▶ _Exercise_
Every line below between the one holding "1 other partner" and the one holding "Problem. Order these", inclusive, should be copied exactly, and no other line.

------------------------------------------------

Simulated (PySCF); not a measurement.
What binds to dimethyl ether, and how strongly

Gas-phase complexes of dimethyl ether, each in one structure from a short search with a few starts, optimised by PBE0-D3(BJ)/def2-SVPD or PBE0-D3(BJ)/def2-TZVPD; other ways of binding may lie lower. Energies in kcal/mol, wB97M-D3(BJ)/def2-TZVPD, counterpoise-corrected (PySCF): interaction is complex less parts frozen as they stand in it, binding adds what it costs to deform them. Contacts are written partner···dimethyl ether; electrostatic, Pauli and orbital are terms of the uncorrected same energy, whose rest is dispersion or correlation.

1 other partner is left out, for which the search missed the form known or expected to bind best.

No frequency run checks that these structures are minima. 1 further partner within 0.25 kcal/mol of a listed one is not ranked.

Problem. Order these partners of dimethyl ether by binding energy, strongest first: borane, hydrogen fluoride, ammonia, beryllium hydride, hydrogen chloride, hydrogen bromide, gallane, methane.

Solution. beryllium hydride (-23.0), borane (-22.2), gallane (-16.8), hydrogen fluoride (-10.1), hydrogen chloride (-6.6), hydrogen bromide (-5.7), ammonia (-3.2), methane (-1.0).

------------------------------------------------

▶ _Task result_
1 other partner is left out, for which the search missed the form known or expected to bind best.

No frequency run checks that these structures are minima. 1 further partner within 0.25 kcal/mol of a listed one is not ranked.

Problem. Order these partners of dimethyl ether by binding energy, strongest first: borane, hydrogen fluoride, ammonia, beryllium hydride, hydrogen chloride, hydrogen bromide, gallane, methane.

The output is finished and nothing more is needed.